**REQUIRED ACTION:** Every record that follows should be output exactly as it is given.

====== LISTED ENTRIES ======
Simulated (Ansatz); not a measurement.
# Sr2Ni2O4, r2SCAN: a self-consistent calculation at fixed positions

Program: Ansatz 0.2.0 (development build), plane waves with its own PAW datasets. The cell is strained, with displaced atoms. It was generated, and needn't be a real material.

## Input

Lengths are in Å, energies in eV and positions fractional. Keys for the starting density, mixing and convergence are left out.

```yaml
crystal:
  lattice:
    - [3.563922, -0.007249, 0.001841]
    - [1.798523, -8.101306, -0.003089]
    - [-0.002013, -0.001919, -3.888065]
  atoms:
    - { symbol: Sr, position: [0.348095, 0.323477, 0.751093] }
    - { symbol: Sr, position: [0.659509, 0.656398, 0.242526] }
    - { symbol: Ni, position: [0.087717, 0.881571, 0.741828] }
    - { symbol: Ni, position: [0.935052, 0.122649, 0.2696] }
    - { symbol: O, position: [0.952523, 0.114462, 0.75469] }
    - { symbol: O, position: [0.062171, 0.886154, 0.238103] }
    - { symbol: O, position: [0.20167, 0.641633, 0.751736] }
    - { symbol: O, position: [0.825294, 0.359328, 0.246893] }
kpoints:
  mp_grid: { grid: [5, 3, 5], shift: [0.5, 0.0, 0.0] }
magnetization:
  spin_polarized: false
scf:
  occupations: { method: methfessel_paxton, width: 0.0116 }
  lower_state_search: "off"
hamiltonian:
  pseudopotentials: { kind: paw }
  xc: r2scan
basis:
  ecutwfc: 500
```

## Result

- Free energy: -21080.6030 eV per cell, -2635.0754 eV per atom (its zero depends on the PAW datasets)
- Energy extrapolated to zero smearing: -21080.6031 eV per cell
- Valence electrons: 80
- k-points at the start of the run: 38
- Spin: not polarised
======

**EXPECTED ANSWER:**
Simulated (Ansatz); not a measurement.
# Sr2Ni2O4, r2SCAN: a self-consistent calculation at fixed positions

Program: Ansatz 0.2.0 (development build), plane waves with its own PAW datasets. The cell is strained, with displaced atoms. It was generated, and needn't be a real material.

## Input

Lengths are in Å, energies in eV and positions fractional. Keys for the starting density, mixing and convergence are left out.

```yaml
crystal:
  lattice:
    - [3.563922, -0.007249, 0.001841]
    - [1.798523, -8.101306, -0.003089]
    - [-0.002013, -0.001919, -3.888065]
  atoms:
    - { symbol: Sr, position: [0.348095, 0.323477, 0.751093] }
    - { symbol: Sr, position: [0.659509, 0.656398, 0.242526] }
    - { symbol: Ni, position: [0.087717, 0.881571, 0.741828] }
    - { symbol: Ni, position: [0.935052, 0.122649, 0.2696] }
    - { symbol: O, position: [0.952523, 0.114462, 0.75469] }
    - { symbol: O, position: [0.062171, 0.886154, 0.238103] }
    - { symbol: O, position: [0.20167, 0.641633, 0.751736] }
    - { symbol: O, position: [0.825294, 0.359328, 0.246893] }
kpoints:
  mp_grid: { grid: [5, 3, 5], shift: [0.5, 0.0, 0.0] }
magnetization:
  spin_polarized: false
scf:
  occupations: { method: methfessel_paxton, width: 0.0116 }
  lower_state_search: "off"
hamiltonian:
  pseudopotentials: { kind: paw }
  xc: r2scan
basis:
  ecutwfc: 500
```

## Result

- Free energy: -21080.6030 eV per cell, -2635.0754 eV per atom (its zero depends on the PAW datasets)
- Energy extrapolated to zero smearing: -21080.6031 eV per cell
- Valence electrons: 80
- k-points at the start of the run: 38
- Spin: not polarised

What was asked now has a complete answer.